Data supplied
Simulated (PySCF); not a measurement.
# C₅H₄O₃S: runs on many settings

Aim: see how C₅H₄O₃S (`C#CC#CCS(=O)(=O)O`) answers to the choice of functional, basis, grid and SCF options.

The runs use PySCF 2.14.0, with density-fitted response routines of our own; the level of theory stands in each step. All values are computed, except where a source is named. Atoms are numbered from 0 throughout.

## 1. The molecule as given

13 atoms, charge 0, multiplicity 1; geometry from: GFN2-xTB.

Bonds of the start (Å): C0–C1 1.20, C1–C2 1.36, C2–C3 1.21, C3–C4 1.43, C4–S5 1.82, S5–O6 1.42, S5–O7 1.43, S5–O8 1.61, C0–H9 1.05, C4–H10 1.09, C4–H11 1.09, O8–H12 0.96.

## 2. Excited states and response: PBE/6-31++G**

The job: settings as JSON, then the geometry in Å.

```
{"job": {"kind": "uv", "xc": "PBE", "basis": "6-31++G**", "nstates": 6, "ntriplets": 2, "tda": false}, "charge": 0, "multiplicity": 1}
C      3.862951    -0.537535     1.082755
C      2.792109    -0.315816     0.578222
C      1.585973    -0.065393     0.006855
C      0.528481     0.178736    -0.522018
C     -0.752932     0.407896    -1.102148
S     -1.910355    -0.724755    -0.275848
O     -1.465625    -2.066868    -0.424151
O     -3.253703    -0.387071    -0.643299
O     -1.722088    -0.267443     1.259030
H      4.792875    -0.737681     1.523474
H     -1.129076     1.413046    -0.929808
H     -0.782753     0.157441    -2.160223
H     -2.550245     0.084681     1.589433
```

Activity
Restate the listing word for word, but only from its first line through the line with "13 atoms, charge", keeping both end lines.

Worked solution
Simulated (PySCF); not a measurement.
# C₅H₄O₃S: runs on many settings

Aim: see how C₅H₄O₃S (`C#CC#CCS(=O)(=O)O`) answers to the choice of functional, basis, grid and SCF options.

The runs use PySCF 2.14.0, with density-fitted response routines of our own; the level of theory stands in each step. All values are computed, except where a source is named. Atoms are numbered from 0 throughout.

## 1. The molecule as given

13 atoms, charge 0, multiplicity 1; geometry from: GFN2-xTB.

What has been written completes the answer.